Work task » Please give back, word for word, each line from the start of the entries through the one in which "energy is released?" is found.

Supplied records »
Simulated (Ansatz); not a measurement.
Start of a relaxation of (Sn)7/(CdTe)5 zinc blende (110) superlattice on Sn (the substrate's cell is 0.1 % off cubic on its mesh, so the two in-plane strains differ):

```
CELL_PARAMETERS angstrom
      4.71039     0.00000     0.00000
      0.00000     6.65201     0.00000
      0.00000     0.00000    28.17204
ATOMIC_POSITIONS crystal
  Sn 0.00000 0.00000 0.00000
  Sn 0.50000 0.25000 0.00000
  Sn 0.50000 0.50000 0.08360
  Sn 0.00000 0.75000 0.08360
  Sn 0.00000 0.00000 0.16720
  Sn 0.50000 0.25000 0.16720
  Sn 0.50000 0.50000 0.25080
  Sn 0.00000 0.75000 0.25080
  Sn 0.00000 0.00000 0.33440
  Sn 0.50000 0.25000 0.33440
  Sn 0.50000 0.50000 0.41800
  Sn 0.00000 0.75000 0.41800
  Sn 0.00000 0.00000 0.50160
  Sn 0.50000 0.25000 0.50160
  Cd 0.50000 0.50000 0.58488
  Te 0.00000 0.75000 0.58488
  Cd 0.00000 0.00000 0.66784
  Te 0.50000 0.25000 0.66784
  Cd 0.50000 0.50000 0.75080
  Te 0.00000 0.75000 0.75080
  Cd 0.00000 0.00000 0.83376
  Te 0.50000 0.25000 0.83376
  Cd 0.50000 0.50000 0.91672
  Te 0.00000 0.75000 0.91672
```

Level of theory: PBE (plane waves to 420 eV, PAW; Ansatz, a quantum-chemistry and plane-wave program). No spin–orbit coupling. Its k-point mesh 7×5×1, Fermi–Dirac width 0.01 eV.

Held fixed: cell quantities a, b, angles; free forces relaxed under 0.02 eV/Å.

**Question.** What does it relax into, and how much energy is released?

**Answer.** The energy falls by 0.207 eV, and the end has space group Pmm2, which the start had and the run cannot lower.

Exercise result »
Simulated (Ansatz); not a measurement.
Start of a relaxation of (Sn)7/(CdTe)5 zinc blende (110) superlattice on Sn (the substrate's cell is 0.1 % off cubic on its mesh, so the two in-plane strains differ):

```
CELL_PARAMETERS angstrom
      4.71039     0.00000     0.00000
      0.00000     6.65201     0.00000
      0.00000     0.00000    28.17204
ATOMIC_POSITIONS crystal
  Sn 0.00000 0.00000 0.00000
  Sn 0.50000 0.25000 0.00000
  Sn 0.50000 0.50000 0.08360
  Sn 0.00000 0.75000 0.08360
  Sn 0.00000 0.00000 0.16720
  Sn 0.50000 0.25000 0.16720
  Sn 0.50000 0.50000 0.25080
  Sn 0.00000 0.75000 0.25080
  Sn 0.00000 0.00000 0.33440
  Sn 0.50000 0.25000 0.33440
  Sn 0.50000 0.50000 0.41800
  Sn 0.00000 0.75000 0.41800
  Sn 0.00000 0.00000 0.50160
  Sn 0.50000 0.25000 0.50160
  Cd 0.50000 0.50000 0.58488
  Te 0.00000 0.75000 0.58488
  Cd 0.00000 0.00000 0.66784
  Te 0.50000 0.25000 0.66784
  Cd 0.50000 0.50000 0.75080
  Te 0.00000 0.75000 0.75080
  Cd 0.00000 0.00000 0.83376
  Te 0.50000 0.25000 0.83376
  Cd 0.50000 0.50000 0.91672
  Te 0.00000 0.75000 0.91672
```

Level of theory: PBE (plane waves to 420 eV, PAW; Ansatz, a quantum-chemistry and plane-wave program). No spin–orbit coupling. Its k-point mesh 7×5×1, Fermi–Dirac width 0.01 eV.

Held fixed: cell quantities a, b, angles; free forces relaxed under 0.02 eV/Å.

**Question.** What does it relax into, and how much energy is released?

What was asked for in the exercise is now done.